# WORK ORDER
Beginning with the first line of the data below, set down each line exactly through the line that contains "Calculated with Ansatz".

# PROVIDED MATERIAL
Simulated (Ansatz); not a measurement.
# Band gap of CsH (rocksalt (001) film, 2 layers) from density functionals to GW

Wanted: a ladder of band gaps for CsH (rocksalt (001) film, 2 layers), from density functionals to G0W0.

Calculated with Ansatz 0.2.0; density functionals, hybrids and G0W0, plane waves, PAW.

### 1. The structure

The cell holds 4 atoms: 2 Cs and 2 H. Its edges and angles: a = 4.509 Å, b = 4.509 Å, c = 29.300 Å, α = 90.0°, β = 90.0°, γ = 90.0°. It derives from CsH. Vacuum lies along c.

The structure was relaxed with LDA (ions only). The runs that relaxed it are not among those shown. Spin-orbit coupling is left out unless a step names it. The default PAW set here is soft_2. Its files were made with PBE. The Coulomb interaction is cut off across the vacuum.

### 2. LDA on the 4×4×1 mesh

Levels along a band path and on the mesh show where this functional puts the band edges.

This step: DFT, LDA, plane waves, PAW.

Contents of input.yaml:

# WRITTEN SOLUTION
Simulated (Ansatz); not a measurement.
# Band gap of CsH (rocksalt (001) film, 2 layers) from density functionals to GW

Wanted: a ladder of band gaps for CsH (rocksalt (001) film, 2 layers), from density functionals to G0W0.

Calculated with Ansatz 0.2.0; density functionals, hybrids and G0W0, plane waves, PAW.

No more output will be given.